- Given data

-*-*-

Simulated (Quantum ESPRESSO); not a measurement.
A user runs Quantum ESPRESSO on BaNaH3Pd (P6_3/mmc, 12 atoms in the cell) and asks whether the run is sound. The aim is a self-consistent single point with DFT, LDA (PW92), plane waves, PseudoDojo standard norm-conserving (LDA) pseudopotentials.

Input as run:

-*-*-

- Work request
Every record in the material above should be set down exactly.

- Written response
Simulated (Quantum ESPRESSO); not a measurement.
A user runs Quantum ESPRESSO on BaNaH3Pd (P6_3/mmc, 12 atoms in the cell) and asks whether the run is sound. The aim is a self-consistent single point with DFT, LDA (PW92), plane waves, PseudoDojo standard norm-conserving (LDA) pseudopotentials.

Input as run:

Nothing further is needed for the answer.